Material provided: Begin

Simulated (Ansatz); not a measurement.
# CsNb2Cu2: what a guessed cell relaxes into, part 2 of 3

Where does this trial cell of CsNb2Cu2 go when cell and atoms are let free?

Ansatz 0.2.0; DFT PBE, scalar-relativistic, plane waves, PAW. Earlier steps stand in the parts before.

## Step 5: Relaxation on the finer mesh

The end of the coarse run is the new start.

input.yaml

Material provided: End

Work task ->
All of the records above should be given again exactly as written.

Exercise answer ->
Simulated (Ansatz); not a measurement.
# CsNb2Cu2: what a guessed cell relaxes into, part 2 of 3

Where does this trial cell of CsNb2Cu2 go when cell and atoms are let free?

Ansatz 0.2.0; DFT PBE, scalar-relativistic, plane waves, PAW. Earlier steps stand in the parts before.

## Step 5: Relaxation on the finer mesh

The end of the coarse run is the new start.

input.yaml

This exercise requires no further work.